Data under study ::
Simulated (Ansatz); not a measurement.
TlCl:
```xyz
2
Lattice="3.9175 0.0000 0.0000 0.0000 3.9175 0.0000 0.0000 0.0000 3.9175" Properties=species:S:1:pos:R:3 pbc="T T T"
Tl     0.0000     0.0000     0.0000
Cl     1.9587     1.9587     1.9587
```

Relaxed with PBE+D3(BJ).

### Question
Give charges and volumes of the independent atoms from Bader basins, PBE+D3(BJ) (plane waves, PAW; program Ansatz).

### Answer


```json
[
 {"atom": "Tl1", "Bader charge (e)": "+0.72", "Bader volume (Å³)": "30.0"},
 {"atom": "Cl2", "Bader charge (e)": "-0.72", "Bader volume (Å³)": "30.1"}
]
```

Work request :: Return all of the material precisely as written.

Answer space ::
Simulated (Ansatz); not a measurement.
TlCl:
```xyz
2
Lattice="3.9175 0.0000 0.0000 0.0000 3.9175 0.0000 0.0000 0.0000 3.9175" Properties=species:S:1:pos:R:3 pbc="T T T"
Tl     0.0000     0.0000     0.0000
Cl     1.9587     1.9587     1.9587
```

Relaxed with PBE+D3(BJ).

### Question
Give charges and volumes of the independent atoms from Bader basins, PBE+D3(BJ) (plane waves, PAW; program Ansatz).

### Answer


```json
[
 {"atom": "Tl1", "Bader charge (e)": "+0.72", "Bader volume (Å³)": "30.0"},
 {"atom": "Cl2", "Bader charge (e)": "-0.72", "Bader volume (Å³)": "30.1"}
]
```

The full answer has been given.